_TASK ITEM:_ Your answer should be the data below, reproduced with nothing changed.

_THE DATA:_
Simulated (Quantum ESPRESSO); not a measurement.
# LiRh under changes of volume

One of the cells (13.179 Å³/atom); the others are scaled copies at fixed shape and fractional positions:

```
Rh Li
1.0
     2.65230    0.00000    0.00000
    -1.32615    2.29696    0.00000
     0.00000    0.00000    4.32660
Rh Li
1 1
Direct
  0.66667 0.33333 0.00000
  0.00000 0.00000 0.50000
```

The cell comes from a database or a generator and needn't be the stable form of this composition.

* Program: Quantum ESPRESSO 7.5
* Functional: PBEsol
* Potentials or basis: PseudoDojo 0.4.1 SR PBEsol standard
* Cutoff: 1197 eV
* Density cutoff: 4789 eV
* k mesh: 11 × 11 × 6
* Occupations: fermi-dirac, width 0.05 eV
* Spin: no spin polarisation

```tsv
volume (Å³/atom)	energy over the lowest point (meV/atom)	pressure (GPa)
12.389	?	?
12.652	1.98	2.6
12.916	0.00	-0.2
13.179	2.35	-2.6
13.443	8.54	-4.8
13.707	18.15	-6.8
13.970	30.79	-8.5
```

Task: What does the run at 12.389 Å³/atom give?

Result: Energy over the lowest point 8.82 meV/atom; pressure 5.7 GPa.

_WRITTEN RESPONSE:_
Simulated (Quantum ESPRESSO); not a measurement.
# LiRh under changes of volume

One of the cells (13.179 Å³/atom); the others are scaled copies at fixed shape and fractional positions:

```
Rh Li
1.0
     2.65230    0.00000    0.00000
    -1.32615    2.29696    0.00000
     0.00000    0.00000    4.32660
Rh Li
1 1
Direct
  0.66667 0.33333 0.00000
  0.00000 0.00000 0.50000
```

The cell comes from a database or a generator and needn't be the stable form of this composition.

* Program: Quantum ESPRESSO 7.5
* Functional: PBEsol
* Potentials or basis: PseudoDojo 0.4.1 SR PBEsol standard
* Cutoff: 1197 eV
* Density cutoff: 4789 eV
* k mesh: 11 × 11 × 6
* Occupations: fermi-dirac, width 0.05 eV
* Spin: no spin polarisation

```tsv
volume (Å³/atom)	energy over the lowest point (meV/atom)	pressure (GPa)
12.389	?	?
12.652	1.98	2.6
12.916	0.00	-0.2
13.179	2.35	-2.6
13.443	8.54	-4.8
13.707	18.15	-6.8
13.970	30.79	-8.5
```

Task: What does the run at 12.389 Å³/atom give?

Result: Energy over the lowest point 8.82 meV/atom; pressure 5.7 GPa.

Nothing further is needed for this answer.